Exercise data:
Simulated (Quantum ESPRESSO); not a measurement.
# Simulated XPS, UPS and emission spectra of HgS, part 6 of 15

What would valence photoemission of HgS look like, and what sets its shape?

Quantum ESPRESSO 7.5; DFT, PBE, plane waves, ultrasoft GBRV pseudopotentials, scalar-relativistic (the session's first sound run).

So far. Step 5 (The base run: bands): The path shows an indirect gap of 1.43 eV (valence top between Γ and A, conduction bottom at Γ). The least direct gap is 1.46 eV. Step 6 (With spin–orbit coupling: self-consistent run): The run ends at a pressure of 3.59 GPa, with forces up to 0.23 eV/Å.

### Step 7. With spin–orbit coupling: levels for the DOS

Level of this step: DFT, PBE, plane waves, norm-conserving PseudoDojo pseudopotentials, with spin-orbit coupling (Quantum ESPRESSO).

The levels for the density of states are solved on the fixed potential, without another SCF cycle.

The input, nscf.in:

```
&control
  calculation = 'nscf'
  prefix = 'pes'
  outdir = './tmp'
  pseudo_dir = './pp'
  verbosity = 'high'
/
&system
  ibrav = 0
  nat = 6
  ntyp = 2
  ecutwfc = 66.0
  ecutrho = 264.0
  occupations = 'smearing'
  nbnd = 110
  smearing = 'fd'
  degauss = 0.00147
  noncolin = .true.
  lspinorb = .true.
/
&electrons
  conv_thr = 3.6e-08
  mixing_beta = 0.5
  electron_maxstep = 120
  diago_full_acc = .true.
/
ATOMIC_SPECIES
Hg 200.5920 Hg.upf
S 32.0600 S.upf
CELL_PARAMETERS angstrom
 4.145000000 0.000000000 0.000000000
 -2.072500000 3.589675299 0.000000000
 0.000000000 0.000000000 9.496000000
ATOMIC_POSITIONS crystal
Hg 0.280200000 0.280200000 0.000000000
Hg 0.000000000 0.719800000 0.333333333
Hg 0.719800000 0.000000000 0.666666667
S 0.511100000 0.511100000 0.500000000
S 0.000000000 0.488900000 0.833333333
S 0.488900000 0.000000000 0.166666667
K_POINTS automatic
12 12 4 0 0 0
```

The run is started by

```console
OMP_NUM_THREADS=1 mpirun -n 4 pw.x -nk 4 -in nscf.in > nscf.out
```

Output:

Work request: Please return exactly the lines from the first line of the material through the one with "What would valence", and no lines after it.

Exercise output:
Simulated (Quantum ESPRESSO); not a measurement.
# Simulated XPS, UPS and emission spectra of HgS, part 6 of 15

What would valence photoemission of HgS look like, and what sets its shape?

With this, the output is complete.